* WORK TASK:
Your task is to repeat the entries exactly from their first line through the line with "C2H4BrCl: 8 atoms, total", and to stop there.

* THE DATA:
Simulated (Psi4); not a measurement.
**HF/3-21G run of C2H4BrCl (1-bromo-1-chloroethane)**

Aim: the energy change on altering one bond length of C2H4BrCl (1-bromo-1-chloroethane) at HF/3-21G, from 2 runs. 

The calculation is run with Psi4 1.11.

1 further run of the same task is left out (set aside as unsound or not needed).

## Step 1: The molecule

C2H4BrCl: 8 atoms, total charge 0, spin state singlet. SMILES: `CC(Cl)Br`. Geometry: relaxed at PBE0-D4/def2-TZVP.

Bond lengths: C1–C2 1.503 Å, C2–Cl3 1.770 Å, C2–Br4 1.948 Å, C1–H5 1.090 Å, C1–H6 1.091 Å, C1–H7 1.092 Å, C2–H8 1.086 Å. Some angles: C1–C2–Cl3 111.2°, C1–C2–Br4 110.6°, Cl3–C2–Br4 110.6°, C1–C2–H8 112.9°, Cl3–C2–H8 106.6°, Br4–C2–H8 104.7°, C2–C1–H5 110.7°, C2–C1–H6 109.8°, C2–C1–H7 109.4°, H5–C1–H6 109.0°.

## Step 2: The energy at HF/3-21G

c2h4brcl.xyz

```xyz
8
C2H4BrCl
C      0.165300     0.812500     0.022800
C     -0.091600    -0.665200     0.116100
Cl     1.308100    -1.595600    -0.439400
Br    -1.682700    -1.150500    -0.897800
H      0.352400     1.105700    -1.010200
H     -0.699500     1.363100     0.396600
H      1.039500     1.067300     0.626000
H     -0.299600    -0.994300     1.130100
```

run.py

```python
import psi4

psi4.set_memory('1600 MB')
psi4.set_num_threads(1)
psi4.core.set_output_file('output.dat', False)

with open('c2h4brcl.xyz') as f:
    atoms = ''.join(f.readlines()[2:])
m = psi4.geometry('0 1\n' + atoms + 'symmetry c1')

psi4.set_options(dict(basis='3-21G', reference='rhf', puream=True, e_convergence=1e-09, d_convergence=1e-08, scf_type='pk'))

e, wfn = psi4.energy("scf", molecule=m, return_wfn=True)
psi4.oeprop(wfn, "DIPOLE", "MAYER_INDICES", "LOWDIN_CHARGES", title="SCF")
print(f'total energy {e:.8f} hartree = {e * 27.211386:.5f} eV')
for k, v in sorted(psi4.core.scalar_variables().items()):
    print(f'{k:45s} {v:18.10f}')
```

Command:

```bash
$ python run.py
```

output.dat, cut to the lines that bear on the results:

* WRITTEN SOLUTION:
Simulated (Psi4); not a measurement.
**HF/3-21G run of C2H4BrCl (1-bromo-1-chloroethane)**

Aim: the energy change on altering one bond length of C2H4BrCl (1-bromo-1-chloroethane) at HF/3-21G, from 2 runs. 

The calculation is run with Psi4 1.11.

1 further run of the same task is left out (set aside as unsound or not needed).

## Step 1: The molecule

C2H4BrCl: 8 atoms, total charge 0, spin state singlet. SMILES: `CC(Cl)Br`. Geometry: relaxed at PBE0-D4/def2-TZVP.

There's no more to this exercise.